### Work task
Copy the records below exactly.

### Recorded data
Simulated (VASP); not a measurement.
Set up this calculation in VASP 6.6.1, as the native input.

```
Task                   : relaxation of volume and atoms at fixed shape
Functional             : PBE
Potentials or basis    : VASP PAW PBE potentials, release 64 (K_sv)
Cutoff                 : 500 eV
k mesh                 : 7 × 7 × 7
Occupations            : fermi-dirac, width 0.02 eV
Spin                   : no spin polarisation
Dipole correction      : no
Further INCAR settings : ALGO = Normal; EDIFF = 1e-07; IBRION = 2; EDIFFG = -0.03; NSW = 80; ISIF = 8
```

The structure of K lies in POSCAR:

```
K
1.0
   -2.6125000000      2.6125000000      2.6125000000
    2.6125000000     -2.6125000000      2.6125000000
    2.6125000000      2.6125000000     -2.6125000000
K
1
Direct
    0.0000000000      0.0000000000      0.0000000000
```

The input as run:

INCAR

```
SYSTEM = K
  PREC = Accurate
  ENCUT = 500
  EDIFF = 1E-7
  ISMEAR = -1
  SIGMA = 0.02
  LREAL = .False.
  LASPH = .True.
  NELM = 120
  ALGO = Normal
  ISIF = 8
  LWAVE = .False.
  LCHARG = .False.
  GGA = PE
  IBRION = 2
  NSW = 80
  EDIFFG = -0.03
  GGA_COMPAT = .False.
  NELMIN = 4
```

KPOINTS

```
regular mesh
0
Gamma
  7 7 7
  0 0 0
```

### Solution
Simulated (VASP); not a measurement.
Set up this calculation in VASP 6.6.1, as the native input.

```
Task                   : relaxation of volume and atoms at fixed shape
Functional             : PBE
Potentials or basis    : VASP PAW PBE potentials, release 64 (K_sv)
Cutoff                 : 500 eV
k mesh                 : 7 × 7 × 7
Occupations            : fermi-dirac, width 0.02 eV
Spin                   : no spin polarisation
Dipole correction      : no
Further INCAR settings : ALGO = Normal; EDIFF = 1e-07; IBRION = 2; EDIFFG = -0.03; NSW = 80; ISIF = 8
```

The structure of K lies in POSCAR:

```
K
1.0
   -2.6125000000      2.6125000000      2.6125000000
    2.6125000000     -2.6125000000      2.6125000000
    2.6125000000      2.6125000000     -2.6125000000
K
1
Direct
    0.0000000000      0.0000000000      0.0000000000
```

The input as run:

INCAR

```
SYSTEM = K
  PREC = Accurate
  ENCUT = 500
  EDIFF = 1E-7
  ISMEAR = -1
  SIGMA = 0.02
  LREAL = .False.
  LASPH = .True.
  NELM = 120
  ALGO = Normal
  ISIF = 8
  LWAVE = .False.
  LCHARG = .False.
  GGA = PE
  IBRION = 2
  NSW = 80
  EDIFFG = -0.03
  GGA_COMPAT = .False.
  NELMIN = 4
```

KPOINTS

```
regular mesh
0
Gamma
  7 7 7
  0 0 0
```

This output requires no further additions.